Excerpted records:
-*-

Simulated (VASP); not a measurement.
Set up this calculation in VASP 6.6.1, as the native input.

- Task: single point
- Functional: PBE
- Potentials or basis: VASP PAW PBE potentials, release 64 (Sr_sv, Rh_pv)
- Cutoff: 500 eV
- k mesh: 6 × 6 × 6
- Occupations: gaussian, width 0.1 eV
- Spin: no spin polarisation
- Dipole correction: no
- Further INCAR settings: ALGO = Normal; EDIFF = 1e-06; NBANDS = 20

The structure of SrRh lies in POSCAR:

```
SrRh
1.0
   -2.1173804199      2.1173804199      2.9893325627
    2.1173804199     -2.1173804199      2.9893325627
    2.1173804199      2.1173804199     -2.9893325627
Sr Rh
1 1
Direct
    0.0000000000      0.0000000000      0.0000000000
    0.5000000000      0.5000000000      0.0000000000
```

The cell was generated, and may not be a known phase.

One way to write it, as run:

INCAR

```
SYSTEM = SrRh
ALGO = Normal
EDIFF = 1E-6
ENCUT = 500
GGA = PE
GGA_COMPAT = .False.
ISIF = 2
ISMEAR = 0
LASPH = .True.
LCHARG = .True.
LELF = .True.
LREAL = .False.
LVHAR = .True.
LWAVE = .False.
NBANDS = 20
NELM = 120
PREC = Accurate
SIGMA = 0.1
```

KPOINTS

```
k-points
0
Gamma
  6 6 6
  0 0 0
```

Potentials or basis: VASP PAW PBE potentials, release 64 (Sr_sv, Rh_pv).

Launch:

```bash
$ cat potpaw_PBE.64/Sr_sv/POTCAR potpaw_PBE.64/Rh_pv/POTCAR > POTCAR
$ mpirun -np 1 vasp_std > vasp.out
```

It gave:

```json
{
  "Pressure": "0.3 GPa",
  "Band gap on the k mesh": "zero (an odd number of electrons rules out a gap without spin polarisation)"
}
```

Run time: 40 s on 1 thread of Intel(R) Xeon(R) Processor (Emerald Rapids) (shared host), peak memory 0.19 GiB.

-*-

Work order:
An exact repetition of the material above is required, from its first line through the line holding "- Spin: no spin polarisation", with nothing added.

Answer area:
Simulated (VASP); not a measurement.
Set up this calculation in VASP 6.6.1, as the native input.

- Task: single point
- Functional: PBE
- Potentials or basis: VASP PAW PBE potentials, release 64 (Sr_sv, Rh_pv)
- Cutoff: 500 eV
- k mesh: 6 × 6 × 6
- Occupations: gaussian, width 0.1 eV
- Spin: no spin polarisation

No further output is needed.